## ACTIVITY
Each record below should be set down exactly.

## DATA TO EXAMINE
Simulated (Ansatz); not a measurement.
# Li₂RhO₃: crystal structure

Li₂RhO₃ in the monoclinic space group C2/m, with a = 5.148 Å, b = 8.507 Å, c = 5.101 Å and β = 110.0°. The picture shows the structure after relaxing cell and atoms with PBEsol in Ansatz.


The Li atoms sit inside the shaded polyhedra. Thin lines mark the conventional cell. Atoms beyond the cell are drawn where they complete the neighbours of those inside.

## EXERCISE ANSWER
Simulated (Ansatz); not a measurement.
# Li₂RhO₃: crystal structure

Li₂RhO₃ in the monoclinic space group C2/m, with a = 5.148 Å, b = 8.507 Å, c = 5.101 Å and β = 110.0°. The picture shows the structure after relaxing cell and atoms with PBEsol in Ansatz.


The Li atoms sit inside the shaded polyhedra. Thin lines mark the conventional cell. Atoms beyond the cell are drawn where they complete the neighbours of those inside.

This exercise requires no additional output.